::: Extracted material

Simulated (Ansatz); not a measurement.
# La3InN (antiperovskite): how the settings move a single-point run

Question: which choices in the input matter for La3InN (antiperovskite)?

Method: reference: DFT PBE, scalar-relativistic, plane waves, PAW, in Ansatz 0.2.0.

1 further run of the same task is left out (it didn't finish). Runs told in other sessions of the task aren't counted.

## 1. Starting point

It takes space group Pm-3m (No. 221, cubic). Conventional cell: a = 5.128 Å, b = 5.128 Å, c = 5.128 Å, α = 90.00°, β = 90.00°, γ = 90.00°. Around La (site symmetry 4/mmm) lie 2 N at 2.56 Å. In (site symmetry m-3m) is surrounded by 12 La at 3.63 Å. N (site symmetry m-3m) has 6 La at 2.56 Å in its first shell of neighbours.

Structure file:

::::::

- _Requirement_
Go through the listing above and write out exactly the lines starting with the one holding "Question: which choices" and running through the one holding "It takes space", ends included, and no others.

- _Answer section_
Question: which choices in the input matter for La3InN (antiperovskite)?

Method: reference: DFT PBE, scalar-relativistic, plane waves, PAW, in Ansatz 0.2.0.

1 further run of the same task is left out (it didn't finish). Runs told in other sessions of the task aren't counted.

## 1. Starting point

It takes space group Pm-3m (No. 221, cubic). Conventional cell: a = 5.128 Å, b = 5.128 Å, c = 5.128 Å, α = 90.00°, β = 90.00°, γ = 90.00°. Around La (site symmetry 4/mmm) lie 2 N at 2.56 Å. In (site symmetry m-3m) is surrounded by 12 La at 3.63 Å. N (site symmetry m-3m) has 6 La at 2.56 Å in its first shell of neighbours.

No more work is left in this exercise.